—————

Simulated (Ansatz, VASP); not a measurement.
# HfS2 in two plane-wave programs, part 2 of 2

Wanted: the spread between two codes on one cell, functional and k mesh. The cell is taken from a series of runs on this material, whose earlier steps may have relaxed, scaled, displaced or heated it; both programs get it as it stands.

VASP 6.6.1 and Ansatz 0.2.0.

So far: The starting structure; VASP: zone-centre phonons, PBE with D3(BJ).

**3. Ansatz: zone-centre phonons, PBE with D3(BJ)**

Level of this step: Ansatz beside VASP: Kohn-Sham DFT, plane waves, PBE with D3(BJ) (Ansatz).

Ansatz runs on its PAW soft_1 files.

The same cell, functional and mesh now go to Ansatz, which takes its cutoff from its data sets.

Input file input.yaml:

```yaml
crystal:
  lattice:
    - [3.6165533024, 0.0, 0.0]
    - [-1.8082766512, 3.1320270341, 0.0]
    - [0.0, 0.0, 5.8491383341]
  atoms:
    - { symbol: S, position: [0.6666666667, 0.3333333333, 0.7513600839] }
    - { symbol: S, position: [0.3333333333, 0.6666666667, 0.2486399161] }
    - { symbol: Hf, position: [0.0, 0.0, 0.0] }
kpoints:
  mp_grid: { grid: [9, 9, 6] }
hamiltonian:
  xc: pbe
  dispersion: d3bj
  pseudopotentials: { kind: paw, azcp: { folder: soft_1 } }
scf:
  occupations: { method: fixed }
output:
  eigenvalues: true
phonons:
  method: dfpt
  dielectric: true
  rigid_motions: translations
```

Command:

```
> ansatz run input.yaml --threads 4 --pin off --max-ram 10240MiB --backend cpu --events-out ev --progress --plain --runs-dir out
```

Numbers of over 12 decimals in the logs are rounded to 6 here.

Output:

—————

■ **Work order**
The required output is the set of lines from the first line of the data through the line that contains "# HfS2 in two", transcribed exactly.

■ **Worked solution**
Simulated (Ansatz, VASP); not a measurement.
# HfS2 in two plane-wave programs, part 2 of 2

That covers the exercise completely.